Word for word, retype the records below.

# # #

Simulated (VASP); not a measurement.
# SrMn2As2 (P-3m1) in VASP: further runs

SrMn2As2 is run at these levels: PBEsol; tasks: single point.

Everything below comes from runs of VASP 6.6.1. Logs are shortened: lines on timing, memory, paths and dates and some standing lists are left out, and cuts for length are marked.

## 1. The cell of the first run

# # #

EXERCISE OUTPUT >>
Simulated (VASP); not a measurement.
# SrMn2As2 (P-3m1) in VASP: further runs

SrMn2As2 is run at these levels: PBEsol; tasks: single point.

Everything below comes from runs of VASP 6.6.1. Logs are shortened: lines on timing, memory, paths and dates and some standing lists are left out, and cuts for length are marked.

## 1. The cell of the first run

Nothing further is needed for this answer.